-------- Records provided --------

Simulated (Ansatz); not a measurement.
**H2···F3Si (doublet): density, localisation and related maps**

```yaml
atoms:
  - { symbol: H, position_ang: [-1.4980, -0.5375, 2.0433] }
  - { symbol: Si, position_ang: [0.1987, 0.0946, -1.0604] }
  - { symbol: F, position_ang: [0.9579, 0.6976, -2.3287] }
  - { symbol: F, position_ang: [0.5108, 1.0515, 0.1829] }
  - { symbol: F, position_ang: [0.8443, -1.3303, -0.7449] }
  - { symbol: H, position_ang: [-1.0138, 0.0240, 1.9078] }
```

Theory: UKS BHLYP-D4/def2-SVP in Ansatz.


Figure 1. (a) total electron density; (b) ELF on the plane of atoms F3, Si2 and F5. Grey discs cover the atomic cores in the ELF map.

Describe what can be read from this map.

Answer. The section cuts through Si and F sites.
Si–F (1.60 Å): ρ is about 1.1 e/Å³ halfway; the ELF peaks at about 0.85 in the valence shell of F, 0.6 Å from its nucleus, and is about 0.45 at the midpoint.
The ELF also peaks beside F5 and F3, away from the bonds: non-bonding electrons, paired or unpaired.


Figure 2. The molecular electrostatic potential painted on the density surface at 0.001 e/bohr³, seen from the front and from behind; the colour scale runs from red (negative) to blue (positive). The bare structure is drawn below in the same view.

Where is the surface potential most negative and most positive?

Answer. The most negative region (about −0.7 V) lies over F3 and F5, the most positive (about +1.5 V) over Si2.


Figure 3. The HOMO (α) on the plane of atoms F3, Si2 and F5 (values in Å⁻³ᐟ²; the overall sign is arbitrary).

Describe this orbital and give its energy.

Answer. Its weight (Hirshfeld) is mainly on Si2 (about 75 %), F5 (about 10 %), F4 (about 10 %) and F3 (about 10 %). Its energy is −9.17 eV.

--------

In restating the data, begin at its first line, reproduce each line word for word, and conclude with the line that contains "The ELF also".

Simulated (Ansatz); not a measurement.
**H2···F3Si (doublet): density, localisation and related maps**

```yaml
atoms:
  - { symbol: H, position_ang: [-1.4980, -0.5375, 2.0433] }
  - { symbol: Si, position_ang: [0.1987, 0.0946, -1.0604] }
  - { symbol: F, position_ang: [0.9579, 0.6976, -2.3287] }
  - { symbol: F, position_ang: [0.5108, 1.0515, 0.1829] }
  - { symbol: F, position_ang: [0.8443, -1.3303, -0.7449] }
  - { symbol: H, position_ang: [-1.0138, 0.0240, 1.9078] }
```

Theory: UKS BHLYP-D4/def2-SVP in Ansatz.


Figure 1. (a) total electron density; (b) ELF on the plane of atoms F3, Si2 and F5. Grey discs cover the atomic cores in the ELF map.

Describe what can be read from this map.

Answer. The section cuts through Si and F sites.
Si–F (1.60 Å): ρ is about 1.1 e/Å³ halfway; the ELF peaks at about 0.85 in the valence shell of F, 0.6 Å from its nucleus, and is about 0.45 at the midpoint.
The ELF also peaks beside F5 and F3, away from the bonds: non-bonding electrons, paired or unpaired.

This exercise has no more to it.